* _Required action_
Within the material below, transcribe exactly the lines from the one holding "# Os: response to strain" through the one holding "It takes space", keeping both ends and skipping the rest.

*** Opening Material provided ***

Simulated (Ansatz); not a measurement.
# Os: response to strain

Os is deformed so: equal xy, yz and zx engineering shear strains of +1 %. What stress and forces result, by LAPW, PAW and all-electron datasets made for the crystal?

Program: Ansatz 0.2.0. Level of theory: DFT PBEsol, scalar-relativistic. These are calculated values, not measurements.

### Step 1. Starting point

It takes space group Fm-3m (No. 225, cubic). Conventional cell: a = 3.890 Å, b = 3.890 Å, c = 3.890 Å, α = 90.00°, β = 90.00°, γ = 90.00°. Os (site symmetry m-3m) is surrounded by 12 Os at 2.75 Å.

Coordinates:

*** Closing Material provided ***

* _Solution_
# Os: response to strain

Os is deformed so: equal xy, yz and zx engineering shear strains of +1 %. What stress and forces result, by LAPW, PAW and all-electron datasets made for the crystal?

Program: Ansatz 0.2.0. Level of theory: DFT PBEsol, scalar-relativistic. These are calculated values, not measurements.

### Step 1. Starting point

It takes space group Fm-3m (No. 225, cubic). Conventional cell: a = 3.890 Å, b = 3.890 Å, c = 3.890 Å, α = 90.00°, β = 90.00°, γ = 90.00°. Os (site symmetry m-3m) is surrounded by 12 Os at 2.75 Å.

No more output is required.